Among the lines below, restate word for word only those from the line with "So far, transmission" through the line with "Temperature enters only", with both end lines kept.

▶ **Listed entries**
+++++
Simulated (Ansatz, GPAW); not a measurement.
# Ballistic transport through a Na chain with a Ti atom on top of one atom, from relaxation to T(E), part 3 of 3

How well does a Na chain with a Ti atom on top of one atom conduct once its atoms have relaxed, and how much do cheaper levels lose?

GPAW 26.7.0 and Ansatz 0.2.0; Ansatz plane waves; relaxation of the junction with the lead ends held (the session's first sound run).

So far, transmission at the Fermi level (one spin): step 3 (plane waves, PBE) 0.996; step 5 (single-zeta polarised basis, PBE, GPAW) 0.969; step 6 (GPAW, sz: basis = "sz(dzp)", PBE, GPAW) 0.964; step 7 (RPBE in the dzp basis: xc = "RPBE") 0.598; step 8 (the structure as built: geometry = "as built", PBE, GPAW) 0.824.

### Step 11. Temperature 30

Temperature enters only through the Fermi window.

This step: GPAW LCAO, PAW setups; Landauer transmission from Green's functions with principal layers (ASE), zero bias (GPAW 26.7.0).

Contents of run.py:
+++++

▶ **Task solution**
So far, transmission at the Fermi level (one spin): step 3 (plane waves, PBE) 0.996; step 5 (single-zeta polarised basis, PBE, GPAW) 0.969; step 6 (GPAW, sz: basis = "sz(dzp)", PBE, GPAW) 0.964; step 7 (RPBE in the dzp basis: xc = "RPBE") 0.598; step 8 (the structure as built: geometry = "as built", PBE, GPAW) 0.824.

### Step 11. Temperature 30

Temperature enters only through the Fermi window.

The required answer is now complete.